○ ○ ○

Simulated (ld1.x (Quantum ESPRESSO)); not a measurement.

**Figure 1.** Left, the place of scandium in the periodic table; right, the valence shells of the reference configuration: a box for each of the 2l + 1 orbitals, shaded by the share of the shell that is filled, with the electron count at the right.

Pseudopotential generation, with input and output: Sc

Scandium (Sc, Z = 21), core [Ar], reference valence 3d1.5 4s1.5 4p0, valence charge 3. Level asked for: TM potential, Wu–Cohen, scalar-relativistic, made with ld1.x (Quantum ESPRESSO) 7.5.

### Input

○ ○ ○

= ASSIGNED TASK =
Reproduce word for word the material above, beginning with the line that contains "Pseudopotential generation, with" and ending with the line that contains "Scandium (Sc, Z".

= EXERCISE ANSWER =
Pseudopotential generation, with input and output: Sc

Scandium (Sc, Z = 21), core [Ar], reference valence 3d1.5 4s1.5 4p0, valence charge 3. Level asked for: TM potential, Wu–Cohen, scalar-relativistic, made with ld1.x (Quantum ESPRESSO) 7.5.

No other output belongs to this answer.